=== WORK REQUEST ===
Return all of the data exactly as given.

=== PROVIDED INFORMATION ===
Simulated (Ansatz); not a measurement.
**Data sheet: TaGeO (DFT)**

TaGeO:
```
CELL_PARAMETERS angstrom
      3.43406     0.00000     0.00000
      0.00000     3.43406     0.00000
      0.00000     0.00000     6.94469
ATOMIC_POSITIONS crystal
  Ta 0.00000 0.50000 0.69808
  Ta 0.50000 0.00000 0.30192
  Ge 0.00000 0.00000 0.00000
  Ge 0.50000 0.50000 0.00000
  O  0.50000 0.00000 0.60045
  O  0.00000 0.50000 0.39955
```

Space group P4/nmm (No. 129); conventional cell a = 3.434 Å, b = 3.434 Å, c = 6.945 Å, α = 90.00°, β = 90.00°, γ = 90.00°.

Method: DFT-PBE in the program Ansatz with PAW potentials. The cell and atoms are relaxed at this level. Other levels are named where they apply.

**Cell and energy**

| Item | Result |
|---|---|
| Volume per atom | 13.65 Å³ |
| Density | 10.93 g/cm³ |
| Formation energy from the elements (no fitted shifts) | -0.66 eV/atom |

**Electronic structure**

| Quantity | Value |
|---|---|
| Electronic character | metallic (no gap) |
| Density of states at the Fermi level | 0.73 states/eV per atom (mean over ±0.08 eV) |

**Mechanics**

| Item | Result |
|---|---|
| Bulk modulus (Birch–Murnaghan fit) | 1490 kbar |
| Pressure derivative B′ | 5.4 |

=== TASK OUTPUT ===
Simulated (Ansatz); not a measurement.
**Data sheet: TaGeO (DFT)**

TaGeO:
```
CELL_PARAMETERS angstrom
      3.43406     0.00000     0.00000
      0.00000     3.43406     0.00000
      0.00000     0.00000     6.94469
ATOMIC_POSITIONS crystal
  Ta 0.00000 0.50000 0.69808
  Ta 0.50000 0.00000 0.30192
  Ge 0.00000 0.00000 0.00000
  Ge 0.50000 0.50000 0.00000
  O  0.50000 0.00000 0.60045
  O  0.00000 0.50000 0.39955
```

Space group P4/nmm (No. 129); conventional cell a = 3.434 Å, b = 3.434 Å, c = 6.945 Å, α = 90.00°, β = 90.00°, γ = 90.00°.

Method: DFT-PBE in the program Ansatz with PAW potentials. The cell and atoms are relaxed at this level. Other levels are named where they apply.

**Cell and energy**

| Item | Result |
|---|---|
| Volume per atom | 13.65 Å³ |
| Density | 10.93 g/cm³ |
| Formation energy from the elements (no fitted shifts) | -0.66 eV/atom |

**Electronic structure**

| Quantity | Value |
|---|---|
| Electronic character | metallic (no gap) |
| Density of states at the Fermi level | 0.73 states/eV per atom (mean over ±0.08 eV) |

**Mechanics**

| Item | Result |
|---|---|
| Bulk modulus (Birch–Murnaghan fit) | 1490 kbar |
| Pressure derivative B′ | 5.4 |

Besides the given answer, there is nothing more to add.